→ Work task:
Output the lines below exactly, please, from the first line until the line with "Fit these four", counting both.

→ Data section:
════════════════════

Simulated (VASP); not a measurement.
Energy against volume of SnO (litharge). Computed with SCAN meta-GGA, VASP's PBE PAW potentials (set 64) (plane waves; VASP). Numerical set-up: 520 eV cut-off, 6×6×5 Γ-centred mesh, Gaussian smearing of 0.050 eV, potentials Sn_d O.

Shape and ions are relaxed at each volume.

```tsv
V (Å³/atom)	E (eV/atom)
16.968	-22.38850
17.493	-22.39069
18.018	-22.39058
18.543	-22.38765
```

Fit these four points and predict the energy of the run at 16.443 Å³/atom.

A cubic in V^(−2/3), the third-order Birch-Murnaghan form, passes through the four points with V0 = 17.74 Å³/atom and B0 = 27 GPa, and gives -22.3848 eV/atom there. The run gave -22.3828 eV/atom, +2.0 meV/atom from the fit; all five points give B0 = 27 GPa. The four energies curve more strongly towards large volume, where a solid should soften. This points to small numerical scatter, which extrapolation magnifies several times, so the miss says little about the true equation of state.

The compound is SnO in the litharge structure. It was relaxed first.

════════════════════

→ Your response:
Simulated (VASP); not a measurement.
Energy against volume of SnO (litharge). Computed with SCAN meta-GGA, VASP's PBE PAW potentials (set 64) (plane waves; VASP). Numerical set-up: 520 eV cut-off, 6×6×5 Γ-centred mesh, Gaussian smearing of 0.050 eV, potentials Sn_d O.

Shape and ions are relaxed at each volume.

```tsv
V (Å³/atom)	E (eV/atom)
16.968	-22.38850
17.493	-22.39069
18.018	-22.39058
18.543	-22.38765
```

Fit these four points and predict the energy of the run at 16.443 Å³/atom.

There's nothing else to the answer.